--- Available data Enclosed Below ---

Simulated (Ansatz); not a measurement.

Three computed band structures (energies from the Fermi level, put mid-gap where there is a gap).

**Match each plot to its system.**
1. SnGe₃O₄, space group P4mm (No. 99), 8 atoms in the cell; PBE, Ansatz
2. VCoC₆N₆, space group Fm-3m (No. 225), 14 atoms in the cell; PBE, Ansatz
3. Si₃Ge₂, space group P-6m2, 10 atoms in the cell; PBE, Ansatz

--- End of Enclosed Available data ---

* Work order: The data must be retyped in full, exactly as it reads.

* Response area:
Simulated (Ansatz); not a measurement.

Three computed band structures (energies from the Fermi level, put mid-gap where there is a gap).

**Match each plot to its system.**
1. SnGe₃O₄, space group P4mm (No. 99), 8 atoms in the cell; PBE, Ansatz
2. VCoC₆N₆, space group Fm-3m (No. 225), 14 atoms in the cell; PBE, Ansatz
3. Si₃Ge₂, space group P-6m2, 10 atoms in the cell; PBE, Ansatz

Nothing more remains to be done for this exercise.